_WORK ITEM_. Beginning with the first line, please return the entries exactly through the line that contains "All numbers are", and leave out all later lines.

===== INFORMATION SUPPLIED

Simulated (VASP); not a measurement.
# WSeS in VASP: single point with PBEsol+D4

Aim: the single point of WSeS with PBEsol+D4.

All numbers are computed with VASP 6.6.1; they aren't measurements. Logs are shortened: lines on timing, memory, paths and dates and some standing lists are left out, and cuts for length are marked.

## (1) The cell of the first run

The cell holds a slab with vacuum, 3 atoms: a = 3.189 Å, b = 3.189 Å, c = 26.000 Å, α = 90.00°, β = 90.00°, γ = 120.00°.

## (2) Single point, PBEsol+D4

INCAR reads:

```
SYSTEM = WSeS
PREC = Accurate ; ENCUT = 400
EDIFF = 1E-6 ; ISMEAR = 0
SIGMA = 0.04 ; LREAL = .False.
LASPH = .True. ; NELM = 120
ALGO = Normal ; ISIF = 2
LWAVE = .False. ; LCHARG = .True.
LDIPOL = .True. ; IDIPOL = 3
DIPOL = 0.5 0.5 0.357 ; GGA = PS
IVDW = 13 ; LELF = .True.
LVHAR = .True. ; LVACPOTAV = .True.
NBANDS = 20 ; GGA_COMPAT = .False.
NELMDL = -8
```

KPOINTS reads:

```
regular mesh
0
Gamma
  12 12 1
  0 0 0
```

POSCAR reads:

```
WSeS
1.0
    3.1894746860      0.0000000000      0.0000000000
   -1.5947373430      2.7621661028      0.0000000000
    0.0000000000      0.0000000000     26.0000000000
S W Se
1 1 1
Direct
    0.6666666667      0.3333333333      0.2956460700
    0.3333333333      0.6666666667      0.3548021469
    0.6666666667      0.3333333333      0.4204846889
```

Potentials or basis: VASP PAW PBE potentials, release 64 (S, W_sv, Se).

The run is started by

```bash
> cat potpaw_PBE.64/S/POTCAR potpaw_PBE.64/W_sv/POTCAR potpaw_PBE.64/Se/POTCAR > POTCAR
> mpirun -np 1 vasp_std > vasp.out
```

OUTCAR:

==========

_WRITTEN REPLY_.
Simulated (VASP); not a measurement.
# WSeS in VASP: single point with PBEsol+D4

Aim: the single point of WSeS with PBEsol+D4.

All numbers are computed with VASP 6.6.1; they aren't measurements. Logs are shortened: lines on timing, memory, paths and dates and some standing lists are left out, and cuts for length are marked.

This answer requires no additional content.